◆ **Work task**:
Lines in the listing under this task are to be copied exactly.

:: Exercise data ::
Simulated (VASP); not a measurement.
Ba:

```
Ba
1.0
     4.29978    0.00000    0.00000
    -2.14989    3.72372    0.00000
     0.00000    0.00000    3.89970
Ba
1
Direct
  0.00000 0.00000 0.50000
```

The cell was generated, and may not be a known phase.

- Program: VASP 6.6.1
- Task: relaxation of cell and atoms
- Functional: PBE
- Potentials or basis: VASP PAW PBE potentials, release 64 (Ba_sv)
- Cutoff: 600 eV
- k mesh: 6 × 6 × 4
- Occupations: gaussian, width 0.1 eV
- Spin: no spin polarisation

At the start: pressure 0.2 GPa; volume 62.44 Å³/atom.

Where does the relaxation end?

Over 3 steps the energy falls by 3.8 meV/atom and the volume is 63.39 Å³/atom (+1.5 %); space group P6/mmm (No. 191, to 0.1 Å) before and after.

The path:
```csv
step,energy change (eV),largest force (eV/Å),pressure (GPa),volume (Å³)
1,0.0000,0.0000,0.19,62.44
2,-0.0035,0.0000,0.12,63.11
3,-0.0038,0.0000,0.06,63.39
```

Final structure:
:::

◆ **Task response**:
Simulated (VASP); not a measurement.
Ba:

```
Ba
1.0
     4.29978    0.00000    0.00000
    -2.14989    3.72372    0.00000
     0.00000    0.00000    3.89970
Ba
1
Direct
  0.00000 0.00000 0.50000
```

The cell was generated, and may not be a known phase.

- Program: VASP 6.6.1
- Task: relaxation of cell and atoms
- Functional: PBE
- Potentials or basis: VASP PAW PBE potentials, release 64 (Ba_sv)
- Cutoff: 600 eV
- k mesh: 6 × 6 × 4
- Occupations: gaussian, width 0.1 eV
- Spin: no spin polarisation

At the start: pressure 0.2 GPa; volume 62.44 Å³/atom.

Where does the relaxation end?

Over 3 steps the energy falls by 3.8 meV/atom and the volume is 63.39 Å³/atom (+1.5 %); space group P6/mmm (No. 191, to 0.1 Å) before and after.

The path:
```csv
step,energy change (eV),largest force (eV/Å),pressure (GPa),volume (Å³)
1,0.0000,0.0000,0.19,62.44
2,-0.0035,0.0000,0.12,63.11
3,-0.0038,0.0000,0.06,63.39
```

Final structure:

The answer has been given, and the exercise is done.